■ Given entries:
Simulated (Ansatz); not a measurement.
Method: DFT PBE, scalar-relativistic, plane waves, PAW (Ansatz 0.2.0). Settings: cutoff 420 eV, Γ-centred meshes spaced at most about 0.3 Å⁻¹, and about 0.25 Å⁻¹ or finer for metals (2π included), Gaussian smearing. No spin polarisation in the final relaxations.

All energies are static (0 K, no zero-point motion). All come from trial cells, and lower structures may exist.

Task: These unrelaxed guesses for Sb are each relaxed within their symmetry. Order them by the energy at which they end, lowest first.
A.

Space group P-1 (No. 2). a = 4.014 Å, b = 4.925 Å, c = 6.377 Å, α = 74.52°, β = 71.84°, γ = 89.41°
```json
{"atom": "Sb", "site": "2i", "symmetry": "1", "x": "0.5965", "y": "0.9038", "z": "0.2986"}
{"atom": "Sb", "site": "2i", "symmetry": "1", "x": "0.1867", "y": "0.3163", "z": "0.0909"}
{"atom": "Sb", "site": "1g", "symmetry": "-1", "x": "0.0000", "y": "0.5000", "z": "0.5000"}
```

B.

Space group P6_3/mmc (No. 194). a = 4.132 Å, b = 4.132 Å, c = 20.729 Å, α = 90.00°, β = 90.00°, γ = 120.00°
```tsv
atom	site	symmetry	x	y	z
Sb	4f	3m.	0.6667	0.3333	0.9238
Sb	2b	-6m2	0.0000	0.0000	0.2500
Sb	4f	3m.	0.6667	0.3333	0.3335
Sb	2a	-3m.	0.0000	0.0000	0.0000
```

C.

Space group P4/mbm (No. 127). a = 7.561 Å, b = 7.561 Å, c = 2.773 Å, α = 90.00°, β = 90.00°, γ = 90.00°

■ Brief:
Only one stretch is wanted, so please give again exactly the lines from the start of the data through the line containing "Method: DFT PBE, scalar-relativistic, plane", both ends included.

■ Exercise result:
Simulated (Ansatz); not a measurement.
Method: DFT PBE, scalar-relativistic, plane waves, PAW (Ansatz 0.2.0). Settings: cutoff 420 eV, Γ-centred meshes spaced at most about 0.3 Å⁻¹, and about 0.25 Å⁻¹ or finer for metals (2π included), Gaussian smearing. No spin polarisation in the final relaxations.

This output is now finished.